Activity:
Please give back word for word the lines of the material below between the line containing "A: The slab" and the line containing "Q: What is the", inclusive.

Supplied entries:
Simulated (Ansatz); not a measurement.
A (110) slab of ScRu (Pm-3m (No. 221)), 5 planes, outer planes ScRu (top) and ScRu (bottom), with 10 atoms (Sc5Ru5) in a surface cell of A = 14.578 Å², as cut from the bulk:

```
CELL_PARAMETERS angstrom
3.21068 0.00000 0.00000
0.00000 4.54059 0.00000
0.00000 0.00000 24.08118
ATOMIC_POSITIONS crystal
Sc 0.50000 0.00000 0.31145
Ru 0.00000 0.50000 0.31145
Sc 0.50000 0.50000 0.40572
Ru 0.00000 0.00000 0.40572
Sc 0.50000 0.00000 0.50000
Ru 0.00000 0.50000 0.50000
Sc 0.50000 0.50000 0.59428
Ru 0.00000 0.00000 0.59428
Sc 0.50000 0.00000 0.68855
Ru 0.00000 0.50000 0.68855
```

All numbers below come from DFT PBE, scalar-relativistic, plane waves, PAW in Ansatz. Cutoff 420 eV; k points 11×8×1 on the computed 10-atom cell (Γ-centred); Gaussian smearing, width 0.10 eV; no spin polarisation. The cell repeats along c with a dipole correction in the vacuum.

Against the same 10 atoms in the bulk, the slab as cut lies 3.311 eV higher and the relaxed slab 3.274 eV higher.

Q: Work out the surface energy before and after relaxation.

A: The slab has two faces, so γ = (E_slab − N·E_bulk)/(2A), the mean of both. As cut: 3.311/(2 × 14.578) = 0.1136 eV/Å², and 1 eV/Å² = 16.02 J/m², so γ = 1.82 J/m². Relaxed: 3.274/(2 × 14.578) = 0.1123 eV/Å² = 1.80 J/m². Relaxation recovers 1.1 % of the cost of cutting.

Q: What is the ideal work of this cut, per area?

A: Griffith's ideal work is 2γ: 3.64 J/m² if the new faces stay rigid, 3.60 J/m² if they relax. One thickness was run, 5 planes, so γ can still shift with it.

Reply:
A: The slab has two faces, so γ = (E_slab − N·E_bulk)/(2A), the mean of both. As cut: 3.311/(2 × 14.578) = 0.1136 eV/Å², and 1 eV/Å² = 16.02 J/m², so γ = 1.82 J/m². Relaxed: 3.274/(2 × 14.578) = 0.1123 eV/Å² = 1.80 J/m². Relaxation recovers 1.1 % of the cost of cutting.

Q: What is the ideal work of this cut, per area?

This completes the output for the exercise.